- WORK ORDER:
The full listing, from first line to last, should be set down again exactly.

++++ DATASET CONTENT

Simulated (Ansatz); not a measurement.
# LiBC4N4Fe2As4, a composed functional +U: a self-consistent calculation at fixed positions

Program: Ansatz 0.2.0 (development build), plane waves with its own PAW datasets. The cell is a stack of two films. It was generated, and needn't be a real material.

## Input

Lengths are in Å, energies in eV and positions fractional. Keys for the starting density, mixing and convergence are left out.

++++++++

- RESPONSE BOX:
Simulated (Ansatz); not a measurement.
# LiBC4N4Fe2As4, a composed functional +U: a self-consistent calculation at fixed positions

Program: Ansatz 0.2.0 (development build), plane waves with its own PAW datasets. The cell is a stack of two films. It was generated, and needn't be a real material.

## Input

Lengths are in Å, energies in eV and positions fractional. Keys for the starting density, mixing and convergence are left out.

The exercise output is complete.